** Opening DATA EXTRACT block **

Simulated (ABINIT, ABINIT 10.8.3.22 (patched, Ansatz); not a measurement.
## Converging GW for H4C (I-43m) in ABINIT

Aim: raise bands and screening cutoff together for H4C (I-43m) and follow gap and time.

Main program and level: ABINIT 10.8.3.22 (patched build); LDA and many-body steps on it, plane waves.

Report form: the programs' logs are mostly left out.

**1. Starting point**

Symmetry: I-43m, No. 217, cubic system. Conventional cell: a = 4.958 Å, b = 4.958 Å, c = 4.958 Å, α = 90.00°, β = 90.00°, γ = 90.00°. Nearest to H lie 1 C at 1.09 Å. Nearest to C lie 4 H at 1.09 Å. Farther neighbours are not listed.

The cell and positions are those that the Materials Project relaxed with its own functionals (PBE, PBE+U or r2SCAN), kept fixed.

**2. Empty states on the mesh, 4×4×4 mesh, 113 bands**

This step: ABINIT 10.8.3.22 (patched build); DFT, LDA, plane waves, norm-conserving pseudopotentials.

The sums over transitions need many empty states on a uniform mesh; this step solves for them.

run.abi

** Closing DATA EXTRACT block **

### ASSIGNMENT
Could you repeat exactly the lines in the listing above from the one with "Report form: the" down to the one with "Symmetry: I-43m, No."? Include both of those lines.

### WRITTEN SOLUTION
Report form: the programs' logs are mostly left out.

**1. Starting point**

Symmetry: I-43m, No. 217, cubic system. Conventional cell: a = 4.958 Å, b = 4.958 Å, c = 4.958 Å, α = 90.00°, β = 90.00°, γ = 90.00°. Nearest to H lie 1 C at 1.09 Å. Nearest to C lie 4 H at 1.09 Å. Farther neighbours are not listed.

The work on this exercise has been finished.